_BRIEF_
Every record below should be printed exactly as given.

_RECORD EXCERPTS_
- Opening Delimiter -

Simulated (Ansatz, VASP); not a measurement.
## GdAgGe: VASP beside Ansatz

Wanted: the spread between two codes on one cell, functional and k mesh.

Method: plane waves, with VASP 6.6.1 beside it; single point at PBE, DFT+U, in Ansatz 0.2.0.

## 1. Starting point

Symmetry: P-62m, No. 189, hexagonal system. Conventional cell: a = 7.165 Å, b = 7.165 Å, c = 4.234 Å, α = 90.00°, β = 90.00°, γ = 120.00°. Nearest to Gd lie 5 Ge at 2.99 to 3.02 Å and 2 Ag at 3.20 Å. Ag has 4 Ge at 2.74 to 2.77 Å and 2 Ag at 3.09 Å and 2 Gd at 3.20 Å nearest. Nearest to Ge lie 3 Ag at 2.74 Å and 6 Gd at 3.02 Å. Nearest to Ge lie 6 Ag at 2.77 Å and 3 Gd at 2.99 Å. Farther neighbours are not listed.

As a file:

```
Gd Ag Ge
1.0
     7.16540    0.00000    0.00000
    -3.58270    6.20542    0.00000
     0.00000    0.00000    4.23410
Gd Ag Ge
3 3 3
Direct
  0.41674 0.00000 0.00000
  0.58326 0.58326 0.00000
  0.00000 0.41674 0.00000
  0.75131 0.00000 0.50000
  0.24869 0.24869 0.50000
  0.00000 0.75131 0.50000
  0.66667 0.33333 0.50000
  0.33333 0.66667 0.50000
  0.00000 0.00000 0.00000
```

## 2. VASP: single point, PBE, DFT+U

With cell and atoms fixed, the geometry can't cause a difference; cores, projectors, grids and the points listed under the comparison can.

- Closing Delimiter -

_EXERCISE OUTPUT_
Simulated (Ansatz, VASP); not a measurement.
## GdAgGe: VASP beside Ansatz

Wanted: the spread between two codes on one cell, functional and k mesh.

Method: plane waves, with VASP 6.6.1 beside it; single point at PBE, DFT+U, in Ansatz 0.2.0.

## 1. Starting point

Symmetry: P-62m, No. 189, hexagonal system. Conventional cell: a = 7.165 Å, b = 7.165 Å, c = 4.234 Å, α = 90.00°, β = 90.00°, γ = 120.00°. Nearest to Gd lie 5 Ge at 2.99 to 3.02 Å and 2 Ag at 3.20 Å. Ag has 4 Ge at 2.74 to 2.77 Å and 2 Ag at 3.09 Å and 2 Gd at 3.20 Å nearest. Nearest to Ge lie 3 Ag at 2.74 Å and 6 Gd at 3.02 Å. Nearest to Ge lie 6 Ag at 2.77 Å and 3 Gd at 2.99 Å. Farther neighbours are not listed.

As a file:

```
Gd Ag Ge
1.0
     7.16540    0.00000    0.00000
    -3.58270    6.20542    0.00000
     0.00000    0.00000    4.23410
Gd Ag Ge
3 3 3
Direct
  0.41674 0.00000 0.00000
  0.58326 0.58326 0.00000
  0.00000 0.41674 0.00000
  0.75131 0.00000 0.50000
  0.24869 0.24869 0.50000
  0.00000 0.75131 0.50000
  0.66667 0.33333 0.50000
  0.33333 0.66667 0.50000
  0.00000 0.00000 0.00000
```

## 2. VASP: single point, PBE, DFT+U

With cell and atoms fixed, the geometry can't cause a difference; cores, projectors, grids and the points listed under the comparison can.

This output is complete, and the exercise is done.